REQUIREMENT. Restating every entry exactly is the whole task.

ENTRIES SHOWN.
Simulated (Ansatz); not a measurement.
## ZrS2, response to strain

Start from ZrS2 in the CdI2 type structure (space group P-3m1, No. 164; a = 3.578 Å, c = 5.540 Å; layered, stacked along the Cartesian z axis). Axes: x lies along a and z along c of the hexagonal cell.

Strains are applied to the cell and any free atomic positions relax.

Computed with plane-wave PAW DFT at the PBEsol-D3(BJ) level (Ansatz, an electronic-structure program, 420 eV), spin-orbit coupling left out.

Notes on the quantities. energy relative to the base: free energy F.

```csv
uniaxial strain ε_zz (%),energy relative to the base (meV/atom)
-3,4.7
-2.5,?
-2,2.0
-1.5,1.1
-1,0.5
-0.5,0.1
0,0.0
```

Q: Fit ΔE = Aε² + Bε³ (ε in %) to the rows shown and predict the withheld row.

RESPONSE BOX.
Simulated (Ansatz); not a measurement.
## ZrS2, response to strain

Start from ZrS2 in the CdI2 type structure (space group P-3m1, No. 164; a = 3.578 Å, c = 5.540 Å; layered, stacked along the Cartesian z axis). Axes: x lies along a and z along c of the hexagonal cell.

Strains are applied to the cell and any free atomic positions relax.

Computed with plane-wave PAW DFT at the PBEsol-D3(BJ) level (Ansatz, an electronic-structure program, 420 eV), spin-orbit coupling left out.

Notes on the quantities. energy relative to the base: free energy F.

```csv
uniaxial strain ε_zz (%),energy relative to the base (meV/atom)
-3,4.7
-2.5,?
-2,2.0
-1.5,1.1
-1,0.5
-0.5,0.1
0,0.0
```

Q: Fit ΔE = Aε² + Bε³ (ε in %) to the rows shown and predict the withheld row.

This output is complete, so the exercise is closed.